## [Listed records]
┌──

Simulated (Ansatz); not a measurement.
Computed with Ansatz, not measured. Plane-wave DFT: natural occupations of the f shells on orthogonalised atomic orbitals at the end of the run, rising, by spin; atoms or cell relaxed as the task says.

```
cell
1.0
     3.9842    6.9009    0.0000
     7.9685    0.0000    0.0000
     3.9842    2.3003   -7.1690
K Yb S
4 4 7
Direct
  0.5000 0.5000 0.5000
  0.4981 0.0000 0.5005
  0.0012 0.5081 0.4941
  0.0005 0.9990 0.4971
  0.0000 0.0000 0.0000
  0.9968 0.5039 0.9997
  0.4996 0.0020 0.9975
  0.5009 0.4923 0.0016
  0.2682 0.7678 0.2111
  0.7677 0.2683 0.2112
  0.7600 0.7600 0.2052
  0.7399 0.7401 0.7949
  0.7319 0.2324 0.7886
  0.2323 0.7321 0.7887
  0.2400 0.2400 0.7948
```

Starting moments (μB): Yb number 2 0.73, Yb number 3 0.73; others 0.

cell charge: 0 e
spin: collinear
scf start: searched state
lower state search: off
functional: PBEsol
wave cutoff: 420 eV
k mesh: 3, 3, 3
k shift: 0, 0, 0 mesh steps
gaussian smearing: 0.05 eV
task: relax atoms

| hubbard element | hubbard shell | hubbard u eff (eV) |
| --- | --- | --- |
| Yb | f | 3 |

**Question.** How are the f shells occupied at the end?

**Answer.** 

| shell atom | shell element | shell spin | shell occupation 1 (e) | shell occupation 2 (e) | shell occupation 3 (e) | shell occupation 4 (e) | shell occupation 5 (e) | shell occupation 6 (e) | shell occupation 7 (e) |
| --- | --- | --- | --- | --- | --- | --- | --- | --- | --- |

└──

## [Required action]
Return the whole listing, word for word.

## [Response box]
Simulated (Ansatz); not a measurement.
Computed with Ansatz, not measured. Plane-wave DFT: natural occupations of the f shells on orthogonalised atomic orbitals at the end of the run, rising, by spin; atoms or cell relaxed as the task says.

```
cell
1.0
     3.9842    6.9009    0.0000
     7.9685    0.0000    0.0000
     3.9842    2.3003   -7.1690
K Yb S
4 4 7
Direct
  0.5000 0.5000 0.5000
  0.4981 0.0000 0.5005
  0.0012 0.5081 0.4941
  0.0005 0.9990 0.4971
  0.0000 0.0000 0.0000
  0.9968 0.5039 0.9997
  0.4996 0.0020 0.9975
  0.5009 0.4923 0.0016
  0.2682 0.7678 0.2111
  0.7677 0.2683 0.2112
  0.7600 0.7600 0.2052
  0.7399 0.7401 0.7949
  0.7319 0.2324 0.7886
  0.2323 0.7321 0.7887
  0.2400 0.2400 0.7948
```

Starting moments (μB): Yb number 2 0.73, Yb number 3 0.73; others 0.

cell charge: 0 e
spin: collinear
scf start: searched state
lower state search: off
functional: PBEsol
wave cutoff: 420 eV
k mesh: 3, 3, 3
k shift: 0, 0, 0 mesh steps
gaussian smearing: 0.05 eV
task: relax atoms

| hubbard element | hubbard shell | hubbard u eff (eV) |
| --- | --- | --- |
| Yb | f | 3 |

**Question.** How are the f shells occupied at the end?

**Answer.** 

| shell atom | shell element | shell spin | shell occupation 1 (e) | shell occupation 2 (e) | shell occupation 3 (e) | shell occupation 4 (e) | shell occupation 5 (e) | shell occupation 6 (e) | shell occupation 7 (e) |
| --- | --- | --- | --- | --- | --- | --- | --- | --- | --- |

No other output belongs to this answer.